(Activity): Print the listing below in full. Alter nothing.

(Records shown):
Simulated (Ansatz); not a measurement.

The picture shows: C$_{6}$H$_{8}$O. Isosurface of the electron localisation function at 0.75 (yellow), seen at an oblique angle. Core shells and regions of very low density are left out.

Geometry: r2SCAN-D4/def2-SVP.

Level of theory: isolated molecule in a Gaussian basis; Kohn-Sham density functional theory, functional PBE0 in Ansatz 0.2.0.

(Exercise output):
Simulated (Ansatz); not a measurement.

The picture shows: C$_{6}$H$_{8}$O. Isosurface of the electron localisation function at 0.75 (yellow), seen at an oblique angle. Core shells and regions of very low density are left out.

Geometry: r2SCAN-D4/def2-SVP.

Level of theory: isolated molecule in a Gaussian basis; Kohn-Sham density functional theory, functional PBE0 in Ansatz 0.2.0.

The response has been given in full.